# REQUIREMENT:
Could you return the data below exactly as it appears?

# DATA PROVIDED:
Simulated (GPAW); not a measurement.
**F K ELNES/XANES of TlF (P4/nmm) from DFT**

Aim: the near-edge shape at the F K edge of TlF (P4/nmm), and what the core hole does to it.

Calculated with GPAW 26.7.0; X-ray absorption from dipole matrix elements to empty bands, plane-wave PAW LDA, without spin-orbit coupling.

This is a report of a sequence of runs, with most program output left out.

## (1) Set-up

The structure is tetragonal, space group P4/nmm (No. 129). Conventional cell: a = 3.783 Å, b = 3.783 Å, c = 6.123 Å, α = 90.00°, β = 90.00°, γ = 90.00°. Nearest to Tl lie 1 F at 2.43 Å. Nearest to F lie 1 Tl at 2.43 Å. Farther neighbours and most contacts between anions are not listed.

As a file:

# ANSWER BOX:
Simulated (GPAW); not a measurement.
**F K ELNES/XANES of TlF (P4/nmm) from DFT**

Aim: the near-edge shape at the F K edge of TlF (P4/nmm), and what the core hole does to it.

Calculated with GPAW 26.7.0; X-ray absorption from dipole matrix elements to empty bands, plane-wave PAW LDA, without spin-orbit coupling.

This is a report of a sequence of runs, with most program output left out.

## (1) Set-up

The structure is tetragonal, space group P4/nmm (No. 129). Conventional cell: a = 3.783 Å, b = 3.783 Å, c = 6.123 Å, α = 90.00°, β = 90.00°, γ = 90.00°. Nearest to Tl lie 1 F at 2.43 Å. Nearest to F lie 1 Tl at 2.43 Å. Farther neighbours and most contacts between anions are not listed.

As a file:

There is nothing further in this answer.